_THE DATA_
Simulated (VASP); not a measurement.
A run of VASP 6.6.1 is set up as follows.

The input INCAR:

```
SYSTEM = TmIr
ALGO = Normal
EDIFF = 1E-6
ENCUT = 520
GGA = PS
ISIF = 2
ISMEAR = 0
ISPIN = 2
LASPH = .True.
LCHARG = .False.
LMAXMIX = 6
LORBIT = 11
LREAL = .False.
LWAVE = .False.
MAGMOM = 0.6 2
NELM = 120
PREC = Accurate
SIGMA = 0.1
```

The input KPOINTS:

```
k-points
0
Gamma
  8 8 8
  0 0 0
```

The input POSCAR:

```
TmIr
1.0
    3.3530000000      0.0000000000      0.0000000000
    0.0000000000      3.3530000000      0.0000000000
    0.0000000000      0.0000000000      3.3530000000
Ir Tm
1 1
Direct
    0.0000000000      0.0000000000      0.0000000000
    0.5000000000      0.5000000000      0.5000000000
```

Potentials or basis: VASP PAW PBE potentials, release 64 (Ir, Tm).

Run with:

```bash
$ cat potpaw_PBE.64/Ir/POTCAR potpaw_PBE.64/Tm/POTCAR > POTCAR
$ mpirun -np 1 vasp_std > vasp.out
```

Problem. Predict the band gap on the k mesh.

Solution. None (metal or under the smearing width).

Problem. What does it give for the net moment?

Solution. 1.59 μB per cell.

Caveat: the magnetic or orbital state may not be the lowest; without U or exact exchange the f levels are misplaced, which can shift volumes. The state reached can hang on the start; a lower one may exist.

_BRIEF_
Give back exactly the lines above, from the line containing "Problem. What does" through the line containing "Solution. 1.59 μB per cell.", with both end lines and nothing more.

_EXERCISE ANSWER_
Problem. What does it give for the net moment?

Solution. 1.59 μB per cell.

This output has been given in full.